Action item: The reply must reproduce each line below exactly.

Source information:
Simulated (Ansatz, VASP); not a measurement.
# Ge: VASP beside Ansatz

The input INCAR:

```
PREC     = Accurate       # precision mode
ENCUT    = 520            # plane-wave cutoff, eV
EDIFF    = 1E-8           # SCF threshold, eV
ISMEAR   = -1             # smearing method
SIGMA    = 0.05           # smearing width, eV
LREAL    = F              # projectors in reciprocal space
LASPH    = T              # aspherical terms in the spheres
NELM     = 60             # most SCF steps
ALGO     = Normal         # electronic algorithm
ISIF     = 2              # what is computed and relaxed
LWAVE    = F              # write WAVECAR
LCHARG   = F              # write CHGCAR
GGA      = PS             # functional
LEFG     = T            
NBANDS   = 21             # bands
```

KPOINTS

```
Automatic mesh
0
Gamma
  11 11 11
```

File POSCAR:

Answer section:
Simulated (Ansatz, VASP); not a measurement.
# Ge: VASP beside Ansatz

The input INCAR:

```
PREC     = Accurate       # precision mode
ENCUT    = 520            # plane-wave cutoff, eV
EDIFF    = 1E-8           # SCF threshold, eV
ISMEAR   = -1             # smearing method
SIGMA    = 0.05           # smearing width, eV
LREAL    = F              # projectors in reciprocal space
LASPH    = T              # aspherical terms in the spheres
NELM     = 60             # most SCF steps
ALGO     = Normal         # electronic algorithm
ISIF     = 2              # what is computed and relaxed
LWAVE    = F              # write WAVECAR
LCHARG   = F              # write CHGCAR
GGA      = PS             # functional
LEFG     = T            
NBANDS   = 21             # bands
```

KPOINTS

```
Automatic mesh
0
Gamma
  11 11 11
```

File POSCAR:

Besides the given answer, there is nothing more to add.